Action item » All lines of the data shown below should be output exactly as they stand.

______

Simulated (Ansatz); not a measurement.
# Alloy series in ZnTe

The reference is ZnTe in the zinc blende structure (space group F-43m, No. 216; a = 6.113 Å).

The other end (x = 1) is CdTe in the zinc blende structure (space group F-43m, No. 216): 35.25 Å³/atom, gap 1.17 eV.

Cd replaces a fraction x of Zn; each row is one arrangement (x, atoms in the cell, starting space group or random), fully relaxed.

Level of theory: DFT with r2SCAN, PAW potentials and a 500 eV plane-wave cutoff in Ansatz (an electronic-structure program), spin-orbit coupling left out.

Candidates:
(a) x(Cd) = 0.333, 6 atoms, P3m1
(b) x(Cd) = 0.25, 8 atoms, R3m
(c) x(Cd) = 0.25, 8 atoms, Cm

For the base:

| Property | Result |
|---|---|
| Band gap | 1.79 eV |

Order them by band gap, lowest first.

______

Written solution »
Simulated (Ansatz); not a measurement.
# Alloy series in ZnTe

The reference is ZnTe in the zinc blende structure (space group F-43m, No. 216; a = 6.113 Å).

The other end (x = 1) is CdTe in the zinc blende structure (space group F-43m, No. 216): 35.25 Å³/atom, gap 1.17 eV.

Cd replaces a fraction x of Zn; each row is one arrangement (x, atoms in the cell, starting space group or random), fully relaxed.

Level of theory: DFT with r2SCAN, PAW potentials and a 500 eV plane-wave cutoff in Ansatz (an electronic-structure program), spin-orbit coupling left out.

Candidates:
(a) x(Cd) = 0.333, 6 atoms, P3m1
(b) x(Cd) = 0.25, 8 atoms, R3m
(c) x(Cd) = 0.25, 8 atoms, Cm

For the base:

| Property | Result |
|---|---|
| Band gap | 1.79 eV |

Order them by band gap, lowest first.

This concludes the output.